▶ [Records provided]:
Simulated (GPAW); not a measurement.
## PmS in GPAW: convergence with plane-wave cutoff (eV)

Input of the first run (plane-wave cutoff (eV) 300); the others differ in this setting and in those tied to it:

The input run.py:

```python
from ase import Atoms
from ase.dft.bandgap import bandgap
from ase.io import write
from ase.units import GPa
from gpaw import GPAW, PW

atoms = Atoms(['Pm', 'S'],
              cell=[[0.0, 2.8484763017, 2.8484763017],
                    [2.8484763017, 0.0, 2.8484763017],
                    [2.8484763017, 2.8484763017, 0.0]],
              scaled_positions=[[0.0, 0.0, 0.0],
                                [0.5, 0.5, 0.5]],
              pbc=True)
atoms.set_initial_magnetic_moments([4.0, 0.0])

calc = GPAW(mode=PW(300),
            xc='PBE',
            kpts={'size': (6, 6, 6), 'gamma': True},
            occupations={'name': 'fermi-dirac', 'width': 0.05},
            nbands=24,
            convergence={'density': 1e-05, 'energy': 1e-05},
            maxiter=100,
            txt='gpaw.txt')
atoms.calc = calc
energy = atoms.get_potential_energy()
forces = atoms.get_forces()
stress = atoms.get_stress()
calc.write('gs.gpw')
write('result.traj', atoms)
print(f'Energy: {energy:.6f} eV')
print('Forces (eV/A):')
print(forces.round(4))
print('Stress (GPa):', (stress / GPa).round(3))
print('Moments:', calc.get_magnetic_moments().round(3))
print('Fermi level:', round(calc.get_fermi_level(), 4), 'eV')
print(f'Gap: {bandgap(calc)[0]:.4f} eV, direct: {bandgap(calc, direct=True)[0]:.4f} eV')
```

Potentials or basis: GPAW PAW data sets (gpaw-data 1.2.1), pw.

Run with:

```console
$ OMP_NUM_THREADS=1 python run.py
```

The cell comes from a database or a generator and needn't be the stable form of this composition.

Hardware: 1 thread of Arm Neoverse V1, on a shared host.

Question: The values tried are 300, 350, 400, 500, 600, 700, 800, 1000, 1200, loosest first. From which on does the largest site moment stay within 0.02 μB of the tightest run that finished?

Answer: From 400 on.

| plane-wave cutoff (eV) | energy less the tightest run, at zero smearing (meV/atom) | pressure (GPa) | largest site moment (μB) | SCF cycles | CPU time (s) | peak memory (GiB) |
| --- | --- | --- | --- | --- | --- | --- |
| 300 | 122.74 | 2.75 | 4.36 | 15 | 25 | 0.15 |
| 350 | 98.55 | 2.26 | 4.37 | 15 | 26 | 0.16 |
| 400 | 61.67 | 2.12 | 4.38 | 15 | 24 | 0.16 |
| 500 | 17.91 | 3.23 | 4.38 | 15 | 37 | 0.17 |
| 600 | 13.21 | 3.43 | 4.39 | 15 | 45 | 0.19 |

▶ [Work instruction]:
Look above for the line with "Answer: From 400 on." and the line with "25 | 0.15 |", and reproduce exactly those two lines plus every line between, nothing more.

▶ [Response area]:
Answer: From 400 on.

| plane-wave cutoff (eV) | energy less the tightest run, at zero smearing (meV/atom) | pressure (GPa) | largest site moment (μB) | SCF cycles | CPU time (s) | peak memory (GiB) |
| --- | --- | --- | --- | --- | --- | --- |
| 300 | 122.74 | 2.75 | 4.36 | 15 | 25 | 0.15 |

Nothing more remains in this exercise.